**Data listing:**
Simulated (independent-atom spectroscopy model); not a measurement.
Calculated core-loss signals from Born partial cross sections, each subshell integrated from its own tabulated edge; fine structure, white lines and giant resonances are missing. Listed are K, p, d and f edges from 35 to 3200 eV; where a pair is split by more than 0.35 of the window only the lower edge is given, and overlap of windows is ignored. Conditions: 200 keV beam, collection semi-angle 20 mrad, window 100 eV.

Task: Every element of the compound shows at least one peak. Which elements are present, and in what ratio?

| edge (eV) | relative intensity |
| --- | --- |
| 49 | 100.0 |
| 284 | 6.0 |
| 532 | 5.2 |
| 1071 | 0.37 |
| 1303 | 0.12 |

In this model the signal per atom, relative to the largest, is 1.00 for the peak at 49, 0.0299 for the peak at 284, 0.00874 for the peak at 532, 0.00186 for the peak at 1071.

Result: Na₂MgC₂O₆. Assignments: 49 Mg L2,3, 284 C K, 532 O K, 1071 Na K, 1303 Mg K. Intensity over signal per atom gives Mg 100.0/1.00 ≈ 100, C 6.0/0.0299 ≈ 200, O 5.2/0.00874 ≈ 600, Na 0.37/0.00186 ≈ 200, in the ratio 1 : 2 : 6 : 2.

**Assigned task:**
For each entry above, write out an exact copy.

**Written reply:**
Simulated (independent-atom spectroscopy model); not a measurement.
Calculated core-loss signals from Born partial cross sections, each subshell integrated from its own tabulated edge; fine structure, white lines and giant resonances are missing. Listed are K, p, d and f edges from 35 to 3200 eV; where a pair is split by more than 0.35 of the window only the lower edge is given, and overlap of windows is ignored. Conditions: 200 keV beam, collection semi-angle 20 mrad, window 100 eV.

Task: Every element of the compound shows at least one peak. Which elements are present, and in what ratio?

| edge (eV) | relative intensity |
| --- | --- |
| 49 | 100.0 |
| 284 | 6.0 |
| 532 | 5.2 |
| 1071 | 0.37 |
| 1303 | 0.12 |

In this model the signal per atom, relative to the largest, is 1.00 for the peak at 49, 0.0299 for the peak at 284, 0.00874 for the peak at 532, 0.00186 for the peak at 1071.

Result: Na₂MgC₂O₆. Assignments: 49 Mg L2,3, 284 C K, 532 O K, 1071 Na K, 1303 Mg K. Intensity over signal per atom gives Mg 100.0/1.00 ≈ 100, C 6.0/0.0299 ≈ 200, O 5.2/0.00874 ≈ 600, Na 0.37/0.00186 ≈ 200, in the ratio 1 : 2 : 6 : 2.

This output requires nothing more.